··········

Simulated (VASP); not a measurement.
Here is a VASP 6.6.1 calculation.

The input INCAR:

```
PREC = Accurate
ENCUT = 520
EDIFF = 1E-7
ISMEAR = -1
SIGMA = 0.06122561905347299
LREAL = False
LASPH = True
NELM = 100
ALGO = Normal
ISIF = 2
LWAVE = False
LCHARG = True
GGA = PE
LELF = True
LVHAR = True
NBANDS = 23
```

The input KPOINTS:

··········

| Work order |
All entries are to be retyped with no difference from the original.

| Answer space |
Simulated (VASP); not a measurement.
Here is a VASP 6.6.1 calculation.

The input INCAR:

```
PREC = Accurate
ENCUT = 520
EDIFF = 1E-7
ISMEAR = -1
SIGMA = 0.06122561905347299
LREAL = False
LASPH = True
NELM = 100
ALGO = Normal
ISIF = 2
LWAVE = False
LCHARG = True
GGA = PE
LELF = True
LVHAR = True
NBANDS = 23
```

The input KPOINTS:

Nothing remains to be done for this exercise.